___
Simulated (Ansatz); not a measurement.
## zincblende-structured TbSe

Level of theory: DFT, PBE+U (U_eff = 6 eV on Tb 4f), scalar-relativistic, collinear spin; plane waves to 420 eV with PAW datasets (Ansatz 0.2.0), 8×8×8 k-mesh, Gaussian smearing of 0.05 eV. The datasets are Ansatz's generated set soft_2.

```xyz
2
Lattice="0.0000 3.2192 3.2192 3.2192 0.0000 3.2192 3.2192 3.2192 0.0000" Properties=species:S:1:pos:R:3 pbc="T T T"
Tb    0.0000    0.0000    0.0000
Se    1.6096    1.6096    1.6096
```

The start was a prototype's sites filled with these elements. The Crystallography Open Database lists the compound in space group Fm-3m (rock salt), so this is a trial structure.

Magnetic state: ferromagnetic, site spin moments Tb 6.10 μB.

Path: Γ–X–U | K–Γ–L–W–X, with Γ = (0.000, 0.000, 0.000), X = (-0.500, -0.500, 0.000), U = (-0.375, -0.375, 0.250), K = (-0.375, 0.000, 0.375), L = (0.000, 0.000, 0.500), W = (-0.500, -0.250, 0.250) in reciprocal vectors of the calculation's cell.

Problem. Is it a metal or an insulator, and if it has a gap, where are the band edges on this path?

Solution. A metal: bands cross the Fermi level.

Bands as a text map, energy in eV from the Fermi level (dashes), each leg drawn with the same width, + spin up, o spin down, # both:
___

__WORK ORDER__
Exactly as written, repeat each line from the beginning of the data above to the line containing "Solution. A metal: bands", inclusive.

__YOUR SOLUTION__
Simulated (Ansatz); not a measurement.
## zincblende-structured TbSe

Level of theory: DFT, PBE+U (U_eff = 6 eV on Tb 4f), scalar-relativistic, collinear spin; plane waves to 420 eV with PAW datasets (Ansatz 0.2.0), 8×8×8 k-mesh, Gaussian smearing of 0.05 eV. The datasets are Ansatz's generated set soft_2.

```xyz
2
Lattice="0.0000 3.2192 3.2192 3.2192 0.0000 3.2192 3.2192 3.2192 0.0000" Properties=species:S:1:pos:R:3 pbc="T T T"
Tb    0.0000    0.0000    0.0000
Se    1.6096    1.6096    1.6096
```

The start was a prototype's sites filled with these elements. The Crystallography Open Database lists the compound in space group Fm-3m (rock salt), so this is a trial structure.

Magnetic state: ferromagnetic, site spin moments Tb 6.10 μB.

Path: Γ–X–U | K–Γ–L–W–X, with Γ = (0.000, 0.000, 0.000), X = (-0.500, -0.500, 0.000), U = (-0.375, -0.375, 0.250), K = (-0.375, 0.000, 0.375), L = (0.000, 0.000, 0.500), W = (-0.500, -0.250, 0.250) in reciprocal vectors of the calculation's cell.

Problem. Is it a metal or an insulator, and if it has a gap, where are the band edges on this path?

Solution. A metal: bands cross the Fermi level.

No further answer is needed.